Task item —
Would you please output, word for word, the span of the listing below that opens on the line containing "1. How large" and closes on the line containing "Quantum ESPRESSO, with"? Include both ends and nothing more.

Provided material —
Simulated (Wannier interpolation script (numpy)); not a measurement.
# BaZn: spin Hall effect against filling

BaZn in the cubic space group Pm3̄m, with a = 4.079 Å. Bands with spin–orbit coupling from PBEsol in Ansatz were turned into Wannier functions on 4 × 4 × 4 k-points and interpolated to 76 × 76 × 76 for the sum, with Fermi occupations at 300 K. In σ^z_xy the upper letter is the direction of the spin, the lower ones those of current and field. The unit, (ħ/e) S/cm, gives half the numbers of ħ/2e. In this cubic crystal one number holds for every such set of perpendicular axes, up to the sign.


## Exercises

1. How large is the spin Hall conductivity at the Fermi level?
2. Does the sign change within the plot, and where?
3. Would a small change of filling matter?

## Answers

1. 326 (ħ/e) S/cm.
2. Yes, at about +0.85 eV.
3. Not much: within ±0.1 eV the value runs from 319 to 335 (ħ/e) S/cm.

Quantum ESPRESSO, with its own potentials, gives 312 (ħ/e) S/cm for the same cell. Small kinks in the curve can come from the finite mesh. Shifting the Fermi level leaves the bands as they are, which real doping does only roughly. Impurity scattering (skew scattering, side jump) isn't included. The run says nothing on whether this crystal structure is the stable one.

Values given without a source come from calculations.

Problem solution —
1. How large is the spin Hall conductivity at the Fermi level?
2. Does the sign change within the plot, and where?
3. Would a small change of filling matter?

## Answers

1. 326 (ħ/e) S/cm.
2. Yes, at about +0.85 eV.
3. Not much: within ±0.1 eV the value runs from 319 to 335 (ħ/e) S/cm.

Quantum ESPRESSO, with its own potentials, gives 312 (ħ/e) S/cm for the same cell. Small kinks in the curve can come from the finite mesh. Shifting the Fermi level leaves the bands as they are, which real doping does only roughly. Impurity scattering (skew scattering, side jump) isn't included. The run says nothing on whether this crystal structure is the stable one.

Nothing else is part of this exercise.